Brief: I'd like an exact copy of every line from the start of the entries below through the line containing "6 | 16.87 |", please.

Excerpted records:
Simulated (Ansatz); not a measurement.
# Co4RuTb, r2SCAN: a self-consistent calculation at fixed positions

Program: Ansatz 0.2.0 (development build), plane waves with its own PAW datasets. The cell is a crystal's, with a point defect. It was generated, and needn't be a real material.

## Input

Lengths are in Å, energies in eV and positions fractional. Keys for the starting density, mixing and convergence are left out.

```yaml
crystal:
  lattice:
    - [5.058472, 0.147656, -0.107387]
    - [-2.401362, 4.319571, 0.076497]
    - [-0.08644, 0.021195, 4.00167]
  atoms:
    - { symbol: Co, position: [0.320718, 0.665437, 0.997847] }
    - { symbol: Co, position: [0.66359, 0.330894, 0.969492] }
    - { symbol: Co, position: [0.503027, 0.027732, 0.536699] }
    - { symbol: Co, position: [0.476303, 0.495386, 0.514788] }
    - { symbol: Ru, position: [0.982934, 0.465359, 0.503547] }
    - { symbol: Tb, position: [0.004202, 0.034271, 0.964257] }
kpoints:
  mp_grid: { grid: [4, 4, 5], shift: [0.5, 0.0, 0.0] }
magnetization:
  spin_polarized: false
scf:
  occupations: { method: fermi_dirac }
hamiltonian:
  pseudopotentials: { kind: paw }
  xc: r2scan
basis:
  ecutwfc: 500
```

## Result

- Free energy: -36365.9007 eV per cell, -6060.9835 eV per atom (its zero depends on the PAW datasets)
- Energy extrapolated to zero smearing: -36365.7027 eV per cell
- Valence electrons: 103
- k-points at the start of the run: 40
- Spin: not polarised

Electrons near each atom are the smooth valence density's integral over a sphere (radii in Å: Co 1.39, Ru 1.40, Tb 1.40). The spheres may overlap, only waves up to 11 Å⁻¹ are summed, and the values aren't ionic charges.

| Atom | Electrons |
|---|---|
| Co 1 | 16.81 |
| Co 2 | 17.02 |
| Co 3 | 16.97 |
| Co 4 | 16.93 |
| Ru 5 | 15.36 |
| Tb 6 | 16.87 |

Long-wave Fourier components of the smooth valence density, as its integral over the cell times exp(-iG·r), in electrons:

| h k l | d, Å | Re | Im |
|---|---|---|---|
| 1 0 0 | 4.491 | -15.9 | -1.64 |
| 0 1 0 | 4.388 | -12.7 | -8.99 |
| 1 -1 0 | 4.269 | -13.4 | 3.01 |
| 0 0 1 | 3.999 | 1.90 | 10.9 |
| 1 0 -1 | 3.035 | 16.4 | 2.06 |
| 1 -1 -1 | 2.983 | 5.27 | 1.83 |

Exercise response:
Simulated (Ansatz); not a measurement.
# Co4RuTb, r2SCAN: a self-consistent calculation at fixed positions

Program: Ansatz 0.2.0 (development build), plane waves with its own PAW datasets. The cell is a crystal's, with a point defect. It was generated, and needn't be a real material.

## Input

Lengths are in Å, energies in eV and positions fractional. Keys for the starting density, mixing and convergence are left out.

```yaml
crystal:
  lattice:
    - [5.058472, 0.147656, -0.107387]
    - [-2.401362, 4.319571, 0.076497]
    - [-0.08644, 0.021195, 4.00167]
  atoms:
    - { symbol: Co, position: [0.320718, 0.665437, 0.997847] }
    - { symbol: Co, position: [0.66359, 0.330894, 0.969492] }
    - { symbol: Co, position: [0.503027, 0.027732, 0.536699] }
    - { symbol: Co, position: [0.476303, 0.495386, 0.514788] }
    - { symbol: Ru, position: [0.982934, 0.465359, 0.503547] }
    - { symbol: Tb, position: [0.004202, 0.034271, 0.964257] }
kpoints:
  mp_grid: { grid: [4, 4, 5], shift: [0.5, 0.0, 0.0] }
magnetization:
  spin_polarized: false
scf:
  occupations: { method: fermi_dirac }
hamiltonian:
  pseudopotentials: { kind: paw }
  xc: r2scan
basis:
  ecutwfc: 500
```

## Result

- Free energy: -36365.9007 eV per cell, -6060.9835 eV per atom (its zero depends on the PAW datasets)
- Energy extrapolated to zero smearing: -36365.7027 eV per cell
- Valence electrons: 103
- k-points at the start of the run: 40
- Spin: not polarised

Electrons near each atom are the smooth valence density's integral over a sphere (radii in Å: Co 1.39, Ru 1.40, Tb 1.40). The spheres may overlap, only waves up to 11 Å⁻¹ are summed, and the values aren't ionic charges.

| Atom | Electrons |
|---|---|
| Co 1 | 16.81 |
| Co 2 | 17.02 |
| Co 3 | 16.97 |
| Co 4 | 16.93 |
| Ru 5 | 15.36 |
| Tb 6 | 16.87 |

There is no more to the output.